:: Record extracts ::
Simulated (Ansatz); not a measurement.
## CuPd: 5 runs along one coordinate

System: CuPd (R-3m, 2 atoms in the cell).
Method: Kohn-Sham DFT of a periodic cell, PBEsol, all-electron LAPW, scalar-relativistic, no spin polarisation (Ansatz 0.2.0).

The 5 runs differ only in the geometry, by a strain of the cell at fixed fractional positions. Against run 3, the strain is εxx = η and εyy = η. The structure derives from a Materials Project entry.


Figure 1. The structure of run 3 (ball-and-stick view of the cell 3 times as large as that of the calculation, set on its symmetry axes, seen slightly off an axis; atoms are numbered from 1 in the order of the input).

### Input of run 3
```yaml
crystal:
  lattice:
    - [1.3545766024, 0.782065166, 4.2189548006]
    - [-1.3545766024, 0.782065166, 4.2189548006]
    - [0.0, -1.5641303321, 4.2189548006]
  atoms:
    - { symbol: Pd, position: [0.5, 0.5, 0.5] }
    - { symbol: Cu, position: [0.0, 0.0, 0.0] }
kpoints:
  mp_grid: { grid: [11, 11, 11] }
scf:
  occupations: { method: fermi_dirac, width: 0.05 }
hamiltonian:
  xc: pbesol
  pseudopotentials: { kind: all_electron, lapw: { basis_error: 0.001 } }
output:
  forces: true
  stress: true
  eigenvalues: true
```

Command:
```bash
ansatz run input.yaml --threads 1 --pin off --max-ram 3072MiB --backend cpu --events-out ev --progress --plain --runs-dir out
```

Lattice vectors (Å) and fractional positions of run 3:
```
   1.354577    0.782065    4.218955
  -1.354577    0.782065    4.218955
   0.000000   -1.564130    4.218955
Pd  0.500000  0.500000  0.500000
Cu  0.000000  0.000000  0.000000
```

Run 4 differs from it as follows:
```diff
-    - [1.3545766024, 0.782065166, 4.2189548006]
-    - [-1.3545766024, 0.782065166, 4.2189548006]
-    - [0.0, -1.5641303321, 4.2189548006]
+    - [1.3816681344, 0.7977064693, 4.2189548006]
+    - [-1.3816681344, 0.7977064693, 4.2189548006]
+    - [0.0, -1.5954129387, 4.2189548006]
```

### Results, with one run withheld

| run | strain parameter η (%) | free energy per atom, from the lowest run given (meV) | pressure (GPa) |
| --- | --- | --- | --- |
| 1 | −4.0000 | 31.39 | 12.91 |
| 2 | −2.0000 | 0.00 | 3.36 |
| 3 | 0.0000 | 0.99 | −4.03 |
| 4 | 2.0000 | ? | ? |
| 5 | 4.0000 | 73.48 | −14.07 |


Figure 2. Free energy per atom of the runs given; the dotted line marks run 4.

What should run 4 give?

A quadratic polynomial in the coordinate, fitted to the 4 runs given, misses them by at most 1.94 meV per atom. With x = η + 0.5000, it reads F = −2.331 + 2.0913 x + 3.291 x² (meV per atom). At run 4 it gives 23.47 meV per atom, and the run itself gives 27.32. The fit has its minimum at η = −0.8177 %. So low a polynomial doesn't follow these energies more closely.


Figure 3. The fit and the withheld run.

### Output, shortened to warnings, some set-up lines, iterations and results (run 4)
:::

Action item -
Would you please transcribe the lines above exactly, starting with the first line of the material and ending with the line that has "### Results, with one run withheld"?

Exercise response -
Simulated (Ansatz); not a measurement.
## CuPd: 5 runs along one coordinate

System: CuPd (R-3m, 2 atoms in the cell).
Method: Kohn-Sham DFT of a periodic cell, PBEsol, all-electron LAPW, scalar-relativistic, no spin polarisation (Ansatz 0.2.0).

The 5 runs differ only in the geometry, by a strain of the cell at fixed fractional positions. Against run 3, the strain is εxx = η and εyy = η. The structure derives from a Materials Project entry.


Figure 1. The structure of run 3 (ball-and-stick view of the cell 3 times as large as that of the calculation, set on its symmetry axes, seen slightly off an axis; atoms are numbered from 1 in the order of the input).

### Input of run 3
```yaml
crystal:
  lattice:
    - [1.3545766024, 0.782065166, 4.2189548006]
    - [-1.3545766024, 0.782065166, 4.2189548006]
    - [0.0, -1.5641303321, 4.2189548006]
  atoms:
    - { symbol: Pd, position: [0.5, 0.5, 0.5] }
    - { symbol: Cu, position: [0.0, 0.0, 0.0] }
kpoints:
  mp_grid: { grid: [11, 11, 11] }
scf:
  occupations: { method: fermi_dirac, width: 0.05 }
hamiltonian:
  xc: pbesol
  pseudopotentials: { kind: all_electron, lapw: { basis_error: 0.001 } }
output:
  forces: true
  stress: true
  eigenvalues: true
```

Command:
```bash
ansatz run input.yaml --threads 1 --pin off --max-ram 3072MiB --backend cpu --events-out ev --progress --plain --runs-dir out
```

Lattice vectors (Å) and fractional positions of run 3:
```
   1.354577    0.782065    4.218955
  -1.354577    0.782065    4.218955
   0.000000   -1.564130    4.218955
Pd  0.500000  0.500000  0.500000
Cu  0.000000  0.000000  0.000000
```

Run 4 differs from it as follows:
```diff
-    - [1.3545766024, 0.782065166, 4.2189548006]
-    - [-1.3545766024, 0.782065166, 4.2189548006]
-    - [0.0, -1.5641303321, 4.2189548006]
+    - [1.3816681344, 0.7977064693, 4.2189548006]
+    - [-1.3816681344, 0.7977064693, 4.2189548006]
+    - [0.0, -1.5954129387, 4.2189548006]
```

### Results, with one run withheld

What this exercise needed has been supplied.